## Exercise
The expected result is every entry, retyped character for character.

## Given data
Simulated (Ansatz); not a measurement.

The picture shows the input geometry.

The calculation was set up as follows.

## Response area
Simulated (Ansatz); not a measurement.

The picture shows the input geometry.

The calculation was set up as follows.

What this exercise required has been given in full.